● Brief
Retyping the records exactly is the whole task.

● Supplied information

=-=-=-=-=

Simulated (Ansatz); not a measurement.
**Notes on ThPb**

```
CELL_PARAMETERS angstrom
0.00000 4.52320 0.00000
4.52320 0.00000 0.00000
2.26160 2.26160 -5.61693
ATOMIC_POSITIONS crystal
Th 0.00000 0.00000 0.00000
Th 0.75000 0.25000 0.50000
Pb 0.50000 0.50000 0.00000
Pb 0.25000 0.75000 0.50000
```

=-=-=-=-=

● Problem solution
Simulated (Ansatz); not a measurement.
**Notes on ThPb**

```
CELL_PARAMETERS angstrom
0.00000 4.52320 0.00000
4.52320 0.00000 0.00000
2.26160 2.26160 -5.61693
ATOMIC_POSITIONS crystal
Th 0.00000 0.00000 0.00000
Th 0.75000 0.25000 0.50000
Pb 0.50000 0.50000 0.00000
Pb 0.25000 0.75000 0.50000
```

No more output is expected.